> [WORK ORDER]:
Below are some records; retype all of them exactly.

-- INFORMATION follows --
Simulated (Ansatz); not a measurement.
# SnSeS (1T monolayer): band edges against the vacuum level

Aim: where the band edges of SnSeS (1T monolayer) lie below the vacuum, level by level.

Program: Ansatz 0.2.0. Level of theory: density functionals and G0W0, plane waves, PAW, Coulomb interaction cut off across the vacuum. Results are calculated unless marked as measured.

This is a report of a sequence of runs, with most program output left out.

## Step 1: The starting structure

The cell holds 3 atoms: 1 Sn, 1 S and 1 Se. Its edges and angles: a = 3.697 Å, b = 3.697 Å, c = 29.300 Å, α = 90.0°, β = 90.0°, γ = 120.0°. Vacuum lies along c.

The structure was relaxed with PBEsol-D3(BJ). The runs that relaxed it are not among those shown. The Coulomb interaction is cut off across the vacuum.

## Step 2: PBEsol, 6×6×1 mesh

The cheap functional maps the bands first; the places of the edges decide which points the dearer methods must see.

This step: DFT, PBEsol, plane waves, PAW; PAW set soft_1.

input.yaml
-- INFORMATION concluded --

> [WORKED SOLUTION]:
Simulated (Ansatz); not a measurement.
# SnSeS (1T monolayer): band edges against the vacuum level

Aim: where the band edges of SnSeS (1T monolayer) lie below the vacuum, level by level.

Program: Ansatz 0.2.0. Level of theory: density functionals and G0W0, plane waves, PAW, Coulomb interaction cut off across the vacuum. Results are calculated unless marked as measured.

This is a report of a sequence of runs, with most program output left out.

## Step 1: The starting structure

The cell holds 3 atoms: 1 Sn, 1 S and 1 Se. Its edges and angles: a = 3.697 Å, b = 3.697 Å, c = 29.300 Å, α = 90.0°, β = 90.0°, γ = 120.0°. Vacuum lies along c.

The structure was relaxed with PBEsol-D3(BJ). The runs that relaxed it are not among those shown. The Coulomb interaction is cut off across the vacuum.

## Step 2: PBEsol, 6×6×1 mesh

The cheap functional maps the bands first; the places of the edges decide which points the dearer methods must see.

This step: DFT, PBEsol, plane waves, PAW; PAW set soft_1.

input.yaml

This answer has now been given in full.